Start of Information given

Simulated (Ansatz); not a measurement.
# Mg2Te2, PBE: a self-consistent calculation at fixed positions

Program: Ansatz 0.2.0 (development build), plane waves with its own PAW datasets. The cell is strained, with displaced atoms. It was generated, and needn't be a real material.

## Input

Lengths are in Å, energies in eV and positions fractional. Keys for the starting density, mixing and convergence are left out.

End of Information given

* **Work order**
The records shown above must be returned in full, exactly as written.

* **Exercise solution**
Simulated (Ansatz); not a measurement.
# Mg2Te2, PBE: a self-consistent calculation at fixed positions

Program: Ansatz 0.2.0 (development build), plane waves with its own PAW datasets. The cell is strained, with displaced atoms. It was generated, and needn't be a real material.

## Input

Lengths are in Å, energies in eV and positions fractional. Keys for the starting density, mixing and convergence are left out.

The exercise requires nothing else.